Supplied material START

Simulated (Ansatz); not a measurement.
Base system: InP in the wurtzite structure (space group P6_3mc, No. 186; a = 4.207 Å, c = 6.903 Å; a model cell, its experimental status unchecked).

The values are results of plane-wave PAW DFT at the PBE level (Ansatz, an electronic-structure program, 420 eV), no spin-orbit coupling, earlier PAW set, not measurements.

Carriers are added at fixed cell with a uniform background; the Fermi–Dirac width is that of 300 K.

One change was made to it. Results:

Supplied material END

Action item → Transcribe all records exactly as written.

Result →
Simulated (Ansatz); not a measurement.
Base system: InP in the wurtzite structure (space group P6_3mc, No. 186; a = 4.207 Å, c = 6.903 Å; a model cell, its experimental status unchecked).

The values are results of plane-wave PAW DFT at the PBE level (Ansatz, an electronic-structure program, 420 eV), no spin-orbit coupling, earlier PAW set, not measurements.

Carriers are added at fixed cell with a uniform background; the Fermi–Dirac width is that of 300 K.

One change was made to it. Results:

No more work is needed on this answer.